### BRIEF
Output the data that follows exactly, line for line.

### RECORD EXCERPTS
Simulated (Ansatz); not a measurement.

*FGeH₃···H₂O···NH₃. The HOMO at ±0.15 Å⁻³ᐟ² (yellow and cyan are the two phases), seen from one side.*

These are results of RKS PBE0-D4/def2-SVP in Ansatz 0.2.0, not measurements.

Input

### WRITTEN SOLUTION
Simulated (Ansatz); not a measurement.

*FGeH₃···H₂O···NH₃. The HOMO at ±0.15 Å⁻³ᐟ² (yellow and cyan are the two phases), seen from one side.*

These are results of RKS PBE0-D4/def2-SVP in Ansatz 0.2.0, not measurements.

Input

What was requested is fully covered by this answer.